Requirement: The answer must consist only of the lines from the line with "# HfCo3B2 (P6/mmm)" to the line with "Aim: the band structure of HfCo3B2 with LDA.", both included, exactly as they stand below.

Supplied data section start

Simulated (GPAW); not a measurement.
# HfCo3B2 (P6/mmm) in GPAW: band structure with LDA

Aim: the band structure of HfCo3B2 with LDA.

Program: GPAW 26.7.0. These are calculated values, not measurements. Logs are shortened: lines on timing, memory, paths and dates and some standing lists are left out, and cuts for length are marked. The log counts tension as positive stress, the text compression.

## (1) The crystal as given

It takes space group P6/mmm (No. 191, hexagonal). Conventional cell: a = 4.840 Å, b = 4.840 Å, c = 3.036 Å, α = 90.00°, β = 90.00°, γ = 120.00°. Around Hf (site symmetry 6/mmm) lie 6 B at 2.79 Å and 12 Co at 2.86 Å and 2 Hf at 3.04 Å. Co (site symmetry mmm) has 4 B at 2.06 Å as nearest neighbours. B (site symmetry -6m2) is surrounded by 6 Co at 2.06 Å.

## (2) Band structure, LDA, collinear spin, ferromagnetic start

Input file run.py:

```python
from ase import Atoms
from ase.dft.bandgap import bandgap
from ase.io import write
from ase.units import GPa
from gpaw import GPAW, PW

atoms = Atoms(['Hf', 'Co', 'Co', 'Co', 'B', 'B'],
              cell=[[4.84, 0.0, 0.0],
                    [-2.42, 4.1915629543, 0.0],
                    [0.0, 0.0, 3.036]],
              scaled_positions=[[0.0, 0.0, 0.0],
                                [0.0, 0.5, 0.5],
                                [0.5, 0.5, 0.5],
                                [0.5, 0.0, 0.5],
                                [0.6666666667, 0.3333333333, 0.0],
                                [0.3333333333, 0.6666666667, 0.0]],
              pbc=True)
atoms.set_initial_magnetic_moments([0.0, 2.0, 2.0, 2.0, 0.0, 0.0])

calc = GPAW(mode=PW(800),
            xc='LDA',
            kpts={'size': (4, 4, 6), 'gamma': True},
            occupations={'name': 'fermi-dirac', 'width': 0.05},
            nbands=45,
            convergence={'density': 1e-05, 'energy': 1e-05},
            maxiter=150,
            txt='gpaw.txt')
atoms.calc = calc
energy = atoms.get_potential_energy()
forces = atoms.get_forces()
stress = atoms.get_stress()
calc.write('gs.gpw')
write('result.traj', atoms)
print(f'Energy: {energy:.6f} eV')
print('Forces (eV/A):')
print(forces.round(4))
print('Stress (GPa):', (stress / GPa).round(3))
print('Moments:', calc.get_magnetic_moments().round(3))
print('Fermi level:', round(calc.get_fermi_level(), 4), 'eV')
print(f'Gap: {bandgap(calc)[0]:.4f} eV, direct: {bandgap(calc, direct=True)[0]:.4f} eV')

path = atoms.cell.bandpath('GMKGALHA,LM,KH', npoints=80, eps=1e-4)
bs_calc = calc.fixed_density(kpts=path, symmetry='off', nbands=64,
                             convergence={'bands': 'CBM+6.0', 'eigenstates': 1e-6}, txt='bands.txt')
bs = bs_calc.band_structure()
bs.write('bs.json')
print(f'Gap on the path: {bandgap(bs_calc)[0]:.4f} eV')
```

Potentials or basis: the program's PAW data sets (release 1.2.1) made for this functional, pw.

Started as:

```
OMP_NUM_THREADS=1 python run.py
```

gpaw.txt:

Supplied data section end

Answer box:
# HfCo3B2 (P6/mmm) in GPAW: band structure with LDA

Aim: the band structure of HfCo3B2 with LDA.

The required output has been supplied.